--------------------

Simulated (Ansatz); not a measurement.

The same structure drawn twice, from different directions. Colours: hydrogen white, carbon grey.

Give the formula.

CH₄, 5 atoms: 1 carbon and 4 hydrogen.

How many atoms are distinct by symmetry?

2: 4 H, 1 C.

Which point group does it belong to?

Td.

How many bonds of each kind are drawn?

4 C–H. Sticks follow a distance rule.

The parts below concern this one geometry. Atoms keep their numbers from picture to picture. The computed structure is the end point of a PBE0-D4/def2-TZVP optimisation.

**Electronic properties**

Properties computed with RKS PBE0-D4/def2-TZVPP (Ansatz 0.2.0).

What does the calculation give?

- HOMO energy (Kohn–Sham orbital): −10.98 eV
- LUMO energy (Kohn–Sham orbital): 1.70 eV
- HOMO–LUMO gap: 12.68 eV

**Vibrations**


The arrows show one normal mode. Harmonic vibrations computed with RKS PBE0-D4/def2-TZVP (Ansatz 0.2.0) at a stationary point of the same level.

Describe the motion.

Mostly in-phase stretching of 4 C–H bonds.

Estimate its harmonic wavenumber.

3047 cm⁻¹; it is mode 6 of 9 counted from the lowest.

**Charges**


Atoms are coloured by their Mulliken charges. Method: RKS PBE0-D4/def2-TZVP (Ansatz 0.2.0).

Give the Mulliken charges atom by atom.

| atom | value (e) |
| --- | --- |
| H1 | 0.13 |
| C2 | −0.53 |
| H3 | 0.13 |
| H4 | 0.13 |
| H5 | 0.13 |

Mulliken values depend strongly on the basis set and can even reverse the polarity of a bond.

--------------------

_WORK ITEM:_
The first line of the entries above marks where to begin; repeat each line exactly through the one that contains "2: 4 H, 1 C.", and include that line.

_TASK RESPONSE:_
Simulated (Ansatz); not a measurement.

The same structure drawn twice, from different directions. Colours: hydrogen white, carbon grey.

Give the formula.

CH₄, 5 atoms: 1 carbon and 4 hydrogen.

How many atoms are distinct by symmetry?

2: 4 H, 1 C.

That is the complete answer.